WORK TASK -
The answer must restate every entry below word for word.

━━━━━━━━

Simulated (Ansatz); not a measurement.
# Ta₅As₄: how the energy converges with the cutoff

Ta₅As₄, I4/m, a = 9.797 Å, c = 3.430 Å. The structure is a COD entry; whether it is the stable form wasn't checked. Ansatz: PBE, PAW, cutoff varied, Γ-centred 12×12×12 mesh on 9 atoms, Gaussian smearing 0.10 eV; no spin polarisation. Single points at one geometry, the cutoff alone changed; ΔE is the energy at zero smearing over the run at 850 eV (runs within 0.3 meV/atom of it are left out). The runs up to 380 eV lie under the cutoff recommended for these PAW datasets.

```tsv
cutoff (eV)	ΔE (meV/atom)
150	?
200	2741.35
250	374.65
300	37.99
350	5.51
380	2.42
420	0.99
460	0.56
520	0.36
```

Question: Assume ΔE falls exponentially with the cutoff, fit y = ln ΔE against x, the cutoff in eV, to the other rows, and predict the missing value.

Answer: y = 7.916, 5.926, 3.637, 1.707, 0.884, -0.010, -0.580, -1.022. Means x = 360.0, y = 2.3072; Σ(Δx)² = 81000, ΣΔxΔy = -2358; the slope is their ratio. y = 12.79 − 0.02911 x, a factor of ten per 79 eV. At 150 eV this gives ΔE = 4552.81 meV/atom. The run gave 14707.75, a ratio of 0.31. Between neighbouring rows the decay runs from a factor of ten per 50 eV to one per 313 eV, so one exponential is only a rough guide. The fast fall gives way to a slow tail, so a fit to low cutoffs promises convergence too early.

━━━━━━━━

RESPONSE BOX -
Simulated (Ansatz); not a measurement.
# Ta₅As₄: how the energy converges with the cutoff

Ta₅As₄, I4/m, a = 9.797 Å, c = 3.430 Å. The structure is a COD entry; whether it is the stable form wasn't checked. Ansatz: PBE, PAW, cutoff varied, Γ-centred 12×12×12 mesh on 9 atoms, Gaussian smearing 0.10 eV; no spin polarisation. Single points at one geometry, the cutoff alone changed; ΔE is the energy at zero smearing over the run at 850 eV (runs within 0.3 meV/atom of it are left out). The runs up to 380 eV lie under the cutoff recommended for these PAW datasets.

```tsv
cutoff (eV)	ΔE (meV/atom)
150	?
200	2741.35
250	374.65
300	37.99
350	5.51
380	2.42
420	0.99
460	0.56
520	0.36
```

Question: Assume ΔE falls exponentially with the cutoff, fit y = ln ΔE against x, the cutoff in eV, to the other rows, and predict the missing value.

Answer: y = 7.916, 5.926, 3.637, 1.707, 0.884, -0.010, -0.580, -1.022. Means x = 360.0, y = 2.3072; Σ(Δx)² = 81000, ΣΔxΔy = -2358; the slope is their ratio. y = 12.79 − 0.02911 x, a factor of ten per 79 eV. At 150 eV this gives ΔE = 4552.81 meV/atom. The run gave 14707.75, a ratio of 0.31. Between neighbouring rows the decay runs from a factor of ten per 50 eV to one per 313 eV, so one exponential is only a rough guide. The fast fall gives way to a slow tail, so a fit to low cutoffs promises convergence too early.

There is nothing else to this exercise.